··· THE DATA ···

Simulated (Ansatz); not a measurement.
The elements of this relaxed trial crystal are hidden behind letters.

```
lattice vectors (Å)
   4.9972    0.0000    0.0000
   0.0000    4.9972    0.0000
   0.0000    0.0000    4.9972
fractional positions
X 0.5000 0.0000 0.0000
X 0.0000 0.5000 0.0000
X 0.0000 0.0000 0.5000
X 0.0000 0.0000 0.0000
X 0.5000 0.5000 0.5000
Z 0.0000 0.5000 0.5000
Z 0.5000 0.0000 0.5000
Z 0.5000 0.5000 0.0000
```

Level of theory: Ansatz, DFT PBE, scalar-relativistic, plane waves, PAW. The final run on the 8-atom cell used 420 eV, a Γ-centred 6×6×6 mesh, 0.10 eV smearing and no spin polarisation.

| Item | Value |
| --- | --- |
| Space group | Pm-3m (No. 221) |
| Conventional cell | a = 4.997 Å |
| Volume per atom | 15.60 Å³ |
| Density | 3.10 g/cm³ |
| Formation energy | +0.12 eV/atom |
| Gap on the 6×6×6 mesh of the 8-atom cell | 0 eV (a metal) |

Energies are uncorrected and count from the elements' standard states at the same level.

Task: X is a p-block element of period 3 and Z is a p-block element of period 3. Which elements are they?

···

ACTION ITEM ▸
Please print out every entry again, exactly as it reads.

WRITTEN SOLUTION ▸
Simulated (Ansatz); not a measurement.
The elements of this relaxed trial crystal are hidden behind letters.

```
lattice vectors (Å)
   4.9972    0.0000    0.0000
   0.0000    4.9972    0.0000
   0.0000    0.0000    4.9972
fractional positions
X 0.5000 0.0000 0.0000
X 0.0000 0.5000 0.0000
X 0.0000 0.0000 0.5000
X 0.0000 0.0000 0.0000
X 0.5000 0.5000 0.5000
Z 0.0000 0.5000 0.5000
Z 0.5000 0.0000 0.5000
Z 0.5000 0.5000 0.0000
```

Level of theory: Ansatz, DFT PBE, scalar-relativistic, plane waves, PAW. The final run on the 8-atom cell used 420 eV, a Γ-centred 6×6×6 mesh, 0.10 eV smearing and no spin polarisation.

| Item | Value |
| --- | --- |
| Space group | Pm-3m (No. 221) |
| Conventional cell | a = 4.997 Å |
| Volume per atom | 15.60 Å³ |
| Density | 3.10 g/cm³ |
| Formation energy | +0.12 eV/atom |
| Gap on the 6×6×6 mesh of the 8-atom cell | 0 eV (a metal) |

Energies are uncorrected and count from the elements' standard states at the same level.

Task: X is a p-block element of period 3 and Z is a p-block element of period 3. Which elements are they?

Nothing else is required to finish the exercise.